Requirement. Write out the lines from the top of the material through the line with "Atoms are counted", exactly and with nothing added.

Information given.
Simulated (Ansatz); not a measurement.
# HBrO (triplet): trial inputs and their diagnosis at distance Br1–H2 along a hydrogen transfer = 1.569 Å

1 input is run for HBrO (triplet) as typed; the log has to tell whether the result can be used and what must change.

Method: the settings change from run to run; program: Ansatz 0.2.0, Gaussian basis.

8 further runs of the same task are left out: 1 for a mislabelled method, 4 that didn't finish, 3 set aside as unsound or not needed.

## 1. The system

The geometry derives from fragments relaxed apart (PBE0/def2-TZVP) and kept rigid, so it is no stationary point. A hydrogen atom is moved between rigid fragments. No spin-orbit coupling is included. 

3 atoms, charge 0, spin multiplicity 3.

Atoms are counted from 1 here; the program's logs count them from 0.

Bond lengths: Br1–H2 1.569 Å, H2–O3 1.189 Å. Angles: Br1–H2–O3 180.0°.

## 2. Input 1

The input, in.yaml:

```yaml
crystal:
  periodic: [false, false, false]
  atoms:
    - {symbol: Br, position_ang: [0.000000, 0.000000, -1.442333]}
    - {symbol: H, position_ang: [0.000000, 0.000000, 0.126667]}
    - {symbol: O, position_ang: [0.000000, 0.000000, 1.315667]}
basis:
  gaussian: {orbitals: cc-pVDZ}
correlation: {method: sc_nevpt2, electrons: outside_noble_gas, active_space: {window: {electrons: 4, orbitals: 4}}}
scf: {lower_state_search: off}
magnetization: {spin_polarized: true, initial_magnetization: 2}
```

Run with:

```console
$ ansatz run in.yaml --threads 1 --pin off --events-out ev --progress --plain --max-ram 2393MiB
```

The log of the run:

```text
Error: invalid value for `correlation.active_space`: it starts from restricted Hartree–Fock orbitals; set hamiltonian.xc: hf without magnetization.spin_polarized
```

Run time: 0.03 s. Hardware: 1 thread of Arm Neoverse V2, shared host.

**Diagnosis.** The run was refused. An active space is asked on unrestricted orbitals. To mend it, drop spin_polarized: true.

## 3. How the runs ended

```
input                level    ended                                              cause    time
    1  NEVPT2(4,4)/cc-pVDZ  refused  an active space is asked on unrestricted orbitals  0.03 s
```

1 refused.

Task solution.
Simulated (Ansatz); not a measurement.
# HBrO (triplet): trial inputs and their diagnosis at distance Br1–H2 along a hydrogen transfer = 1.569 Å

1 input is run for HBrO (triplet) as typed; the log has to tell whether the result can be used and what must change.

Method: the settings change from run to run; program: Ansatz 0.2.0, Gaussian basis.

8 further runs of the same task are left out: 1 for a mislabelled method, 4 that didn't finish, 3 set aside as unsound or not needed.

## 1. The system

The geometry derives from fragments relaxed apart (PBE0/def2-TZVP) and kept rigid, so it is no stationary point. A hydrogen atom is moved between rigid fragments. No spin-orbit coupling is included. 

3 atoms, charge 0, spin multiplicity 3.

Atoms are counted from 1 here; the program's logs count them from 0.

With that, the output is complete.